A word-for-word copy of the whole listing is required.

Top of Available data

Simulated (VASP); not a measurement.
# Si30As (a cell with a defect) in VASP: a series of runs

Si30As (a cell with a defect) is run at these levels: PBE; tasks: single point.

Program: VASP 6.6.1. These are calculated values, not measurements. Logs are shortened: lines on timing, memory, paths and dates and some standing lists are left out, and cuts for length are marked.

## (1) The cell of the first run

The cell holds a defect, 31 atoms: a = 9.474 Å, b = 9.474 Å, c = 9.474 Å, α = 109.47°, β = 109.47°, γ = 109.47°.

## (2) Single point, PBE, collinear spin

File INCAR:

Bottom of Available data

[Exercise result]:
Simulated (VASP); not a measurement.
# Si30As (a cell with a defect) in VASP: a series of runs

Si30As (a cell with a defect) is run at these levels: PBE; tasks: single point.

Program: VASP 6.6.1. These are calculated values, not measurements. Logs are shortened: lines on timing, memory, paths and dates and some standing lists are left out, and cuts for length are marked.

## (1) The cell of the first run

The cell holds a defect, 31 atoms: a = 9.474 Å, b = 9.474 Å, c = 9.474 Å, α = 109.47°, β = 109.47°, γ = 109.47°.

## (2) Single point, PBE, collinear spin

File INCAR:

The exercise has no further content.